#### [Work instruction]
Extract the first line through the line containing "- Energy extrapolated" from the listing below, exactly as written.

#### [Data records]
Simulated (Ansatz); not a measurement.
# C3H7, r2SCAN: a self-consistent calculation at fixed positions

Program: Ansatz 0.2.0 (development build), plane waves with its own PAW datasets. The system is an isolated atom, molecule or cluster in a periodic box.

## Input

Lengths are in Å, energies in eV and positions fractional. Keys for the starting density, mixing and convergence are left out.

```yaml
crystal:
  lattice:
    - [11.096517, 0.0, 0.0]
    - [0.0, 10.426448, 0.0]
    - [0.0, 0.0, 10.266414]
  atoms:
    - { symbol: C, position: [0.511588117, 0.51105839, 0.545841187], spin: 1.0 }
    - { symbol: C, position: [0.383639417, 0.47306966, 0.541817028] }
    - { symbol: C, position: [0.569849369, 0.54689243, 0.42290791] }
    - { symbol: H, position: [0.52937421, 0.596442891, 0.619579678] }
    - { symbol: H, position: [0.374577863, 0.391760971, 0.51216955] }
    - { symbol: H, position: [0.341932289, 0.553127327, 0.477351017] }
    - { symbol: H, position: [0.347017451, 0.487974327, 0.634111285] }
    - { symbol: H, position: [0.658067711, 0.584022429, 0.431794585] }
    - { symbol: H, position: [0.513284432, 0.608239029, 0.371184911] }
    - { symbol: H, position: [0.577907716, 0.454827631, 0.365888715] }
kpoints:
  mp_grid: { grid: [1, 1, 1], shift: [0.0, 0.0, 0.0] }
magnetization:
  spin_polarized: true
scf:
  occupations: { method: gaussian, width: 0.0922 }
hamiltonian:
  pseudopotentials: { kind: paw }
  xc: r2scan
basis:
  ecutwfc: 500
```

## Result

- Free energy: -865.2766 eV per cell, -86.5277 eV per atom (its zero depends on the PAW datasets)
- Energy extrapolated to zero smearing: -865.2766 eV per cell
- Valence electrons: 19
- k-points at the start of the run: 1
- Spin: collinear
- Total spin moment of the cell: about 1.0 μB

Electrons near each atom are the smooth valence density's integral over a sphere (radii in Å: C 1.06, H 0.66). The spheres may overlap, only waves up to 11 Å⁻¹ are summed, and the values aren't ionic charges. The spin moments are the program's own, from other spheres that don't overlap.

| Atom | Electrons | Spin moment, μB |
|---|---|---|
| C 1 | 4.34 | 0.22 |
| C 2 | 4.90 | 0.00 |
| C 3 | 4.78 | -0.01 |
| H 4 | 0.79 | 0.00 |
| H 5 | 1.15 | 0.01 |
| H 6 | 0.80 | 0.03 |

#### [Result]
Simulated (Ansatz); not a measurement.
# C3H7, r2SCAN: a self-consistent calculation at fixed positions

Program: Ansatz 0.2.0 (development build), plane waves with its own PAW datasets. The system is an isolated atom, molecule or cluster in a periodic box.

## Input

Lengths are in Å, energies in eV and positions fractional. Keys for the starting density, mixing and convergence are left out.

```yaml
crystal:
  lattice:
    - [11.096517, 0.0, 0.0]
    - [0.0, 10.426448, 0.0]
    - [0.0, 0.0, 10.266414]
  atoms:
    - { symbol: C, position: [0.511588117, 0.51105839, 0.545841187], spin: 1.0 }
    - { symbol: C, position: [0.383639417, 0.47306966, 0.541817028] }
    - { symbol: C, position: [0.569849369, 0.54689243, 0.42290791] }
    - { symbol: H, position: [0.52937421, 0.596442891, 0.619579678] }
    - { symbol: H, position: [0.374577863, 0.391760971, 0.51216955] }
    - { symbol: H, position: [0.341932289, 0.553127327, 0.477351017] }
    - { symbol: H, position: [0.347017451, 0.487974327, 0.634111285] }
    - { symbol: H, position: [0.658067711, 0.584022429, 0.431794585] }
    - { symbol: H, position: [0.513284432, 0.608239029, 0.371184911] }
    - { symbol: H, position: [0.577907716, 0.454827631, 0.365888715] }
kpoints:
  mp_grid: { grid: [1, 1, 1], shift: [0.0, 0.0, 0.0] }
magnetization:
  spin_polarized: true
scf:
  occupations: { method: gaussian, width: 0.0922 }
hamiltonian:
  pseudopotentials: { kind: paw }
  xc: r2scan
basis:
  ecutwfc: 500
```

## Result

- Free energy: -865.2766 eV per cell, -86.5277 eV per atom (its zero depends on the PAW datasets)
- Energy extrapolated to zero smearing: -865.2766 eV per cell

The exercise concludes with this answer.